### Record excerpts
● ● ● ● ● ● ●

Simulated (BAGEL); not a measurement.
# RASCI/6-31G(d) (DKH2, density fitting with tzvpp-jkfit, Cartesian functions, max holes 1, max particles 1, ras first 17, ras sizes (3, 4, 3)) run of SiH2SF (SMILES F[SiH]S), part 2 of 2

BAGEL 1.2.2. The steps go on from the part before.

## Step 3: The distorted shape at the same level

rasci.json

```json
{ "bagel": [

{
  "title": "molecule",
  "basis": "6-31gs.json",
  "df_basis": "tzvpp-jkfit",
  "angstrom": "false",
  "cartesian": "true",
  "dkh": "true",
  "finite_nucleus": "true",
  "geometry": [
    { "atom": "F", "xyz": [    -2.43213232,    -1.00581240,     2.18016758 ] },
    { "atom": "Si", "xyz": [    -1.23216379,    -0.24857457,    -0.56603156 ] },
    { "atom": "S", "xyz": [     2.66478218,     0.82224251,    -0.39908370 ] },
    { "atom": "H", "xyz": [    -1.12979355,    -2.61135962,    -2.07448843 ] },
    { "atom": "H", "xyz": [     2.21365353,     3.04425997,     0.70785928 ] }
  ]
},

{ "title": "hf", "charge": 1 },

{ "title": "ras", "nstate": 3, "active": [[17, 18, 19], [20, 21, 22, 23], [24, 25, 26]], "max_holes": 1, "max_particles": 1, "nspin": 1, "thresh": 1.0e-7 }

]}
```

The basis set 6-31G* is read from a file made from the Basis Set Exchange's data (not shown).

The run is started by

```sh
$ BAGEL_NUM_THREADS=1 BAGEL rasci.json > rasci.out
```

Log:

● ● ● ● ● ● ●

### Work instruction
The response must repeat exactly the lines from the top of the material through the line containing "## Step 3: The", both included, with no other output.

### Solution
Simulated (BAGEL); not a measurement.
# RASCI/6-31G(d) (DKH2, density fitting with tzvpp-jkfit, Cartesian functions, max holes 1, max particles 1, ras first 17, ras sizes (3, 4, 3)) run of SiH2SF (SMILES F[SiH]S), part 2 of 2

BAGEL 1.2.2. The steps go on from the part before.

## Step 3: The distorted shape at the same level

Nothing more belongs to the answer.